→ Source information:
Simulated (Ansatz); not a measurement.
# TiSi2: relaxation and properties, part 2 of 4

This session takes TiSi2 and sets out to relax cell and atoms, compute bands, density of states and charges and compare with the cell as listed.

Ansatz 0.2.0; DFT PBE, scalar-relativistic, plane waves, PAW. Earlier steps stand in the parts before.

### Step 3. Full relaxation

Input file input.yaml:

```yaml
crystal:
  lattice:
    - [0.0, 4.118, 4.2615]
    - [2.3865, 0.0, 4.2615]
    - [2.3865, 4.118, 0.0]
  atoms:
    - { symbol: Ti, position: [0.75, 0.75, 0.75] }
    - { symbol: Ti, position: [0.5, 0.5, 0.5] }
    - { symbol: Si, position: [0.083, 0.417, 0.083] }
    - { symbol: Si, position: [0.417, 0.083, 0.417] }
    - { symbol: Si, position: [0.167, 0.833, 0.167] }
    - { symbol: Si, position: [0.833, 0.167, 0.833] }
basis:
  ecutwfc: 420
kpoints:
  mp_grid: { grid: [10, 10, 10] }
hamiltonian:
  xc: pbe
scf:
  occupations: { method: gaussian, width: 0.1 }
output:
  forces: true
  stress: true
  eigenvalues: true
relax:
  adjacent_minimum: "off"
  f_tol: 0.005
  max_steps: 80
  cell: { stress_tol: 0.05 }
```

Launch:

→ Work instruction: Every entry is to be printed exactly as given.

→ Response area:
Simulated (Ansatz); not a measurement.
# TiSi2: relaxation and properties, part 2 of 4

This session takes TiSi2 and sets out to relax cell and atoms, compute bands, density of states and charges and compare with the cell as listed.

Ansatz 0.2.0; DFT PBE, scalar-relativistic, plane waves, PAW. Earlier steps stand in the parts before.

### Step 3. Full relaxation

Input file input.yaml:

```yaml
crystal:
  lattice:
    - [0.0, 4.118, 4.2615]
    - [2.3865, 0.0, 4.2615]
    - [2.3865, 4.118, 0.0]
  atoms:
    - { symbol: Ti, position: [0.75, 0.75, 0.75] }
    - { symbol: Ti, position: [0.5, 0.5, 0.5] }
    - { symbol: Si, position: [0.083, 0.417, 0.083] }
    - { symbol: Si, position: [0.417, 0.083, 0.417] }
    - { symbol: Si, position: [0.167, 0.833, 0.167] }
    - { symbol: Si, position: [0.833, 0.167, 0.833] }
basis:
  ecutwfc: 420
kpoints:
  mp_grid: { grid: [10, 10, 10] }
hamiltonian:
  xc: pbe
scf:
  occupations: { method: gaussian, width: 0.1 }
output:
  forces: true
  stress: true
  eigenvalues: true
relax:
  adjacent_minimum: "off"
  f_tol: 0.005
  max_steps: 80
  cell: { stress_tol: 0.05 }
```

Launch:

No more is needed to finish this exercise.